- _Assigned task_: An exact restatement of every record is required.

=== Begin Enclosure ===

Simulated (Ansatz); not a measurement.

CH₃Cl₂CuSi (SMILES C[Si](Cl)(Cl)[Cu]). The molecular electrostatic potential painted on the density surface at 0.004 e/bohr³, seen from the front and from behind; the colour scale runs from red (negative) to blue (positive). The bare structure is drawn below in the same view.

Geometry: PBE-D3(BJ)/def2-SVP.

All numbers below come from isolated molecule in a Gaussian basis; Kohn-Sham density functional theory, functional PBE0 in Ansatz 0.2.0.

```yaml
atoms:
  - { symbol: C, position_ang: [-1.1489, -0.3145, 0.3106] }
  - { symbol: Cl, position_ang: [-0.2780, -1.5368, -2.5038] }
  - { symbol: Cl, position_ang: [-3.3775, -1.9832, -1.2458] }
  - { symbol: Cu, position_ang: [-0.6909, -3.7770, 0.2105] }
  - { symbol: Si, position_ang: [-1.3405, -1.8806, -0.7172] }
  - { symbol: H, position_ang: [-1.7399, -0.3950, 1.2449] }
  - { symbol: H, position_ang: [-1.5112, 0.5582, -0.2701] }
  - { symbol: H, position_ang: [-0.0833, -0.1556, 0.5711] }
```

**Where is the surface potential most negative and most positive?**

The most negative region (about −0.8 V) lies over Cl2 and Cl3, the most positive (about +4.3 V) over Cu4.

=== End Enclosure ===

- _Written solution_:
Simulated (Ansatz); not a measurement.

CH₃Cl₂CuSi (SMILES C[Si](Cl)(Cl)[Cu]). The molecular electrostatic potential painted on the density surface at 0.004 e/bohr³, seen from the front and from behind; the colour scale runs from red (negative) to blue (positive). The bare structure is drawn below in the same view.

Geometry: PBE-D3(BJ)/def2-SVP.

All numbers below come from isolated molecule in a Gaussian basis; Kohn-Sham density functional theory, functional PBE0 in Ansatz 0.2.0.

```yaml
atoms:
  - { symbol: C, position_ang: [-1.1489, -0.3145, 0.3106] }
  - { symbol: Cl, position_ang: [-0.2780, -1.5368, -2.5038] }
  - { symbol: Cl, position_ang: [-3.3775, -1.9832, -1.2458] }
  - { symbol: Cu, position_ang: [-0.6909, -3.7770, 0.2105] }
  - { symbol: Si, position_ang: [-1.3405, -1.8806, -0.7172] }
  - { symbol: H, position_ang: [-1.7399, -0.3950, 1.2449] }
  - { symbol: H, position_ang: [-1.5112, 0.5582, -0.2701] }
  - { symbol: H, position_ang: [-0.0833, -0.1556, 0.5711] }
```

**Where is the surface potential most negative and most positive?**

The most negative region (about −0.8 V) lies over Cl2 and Cl3, the most positive (about +4.3 V) over Cu4.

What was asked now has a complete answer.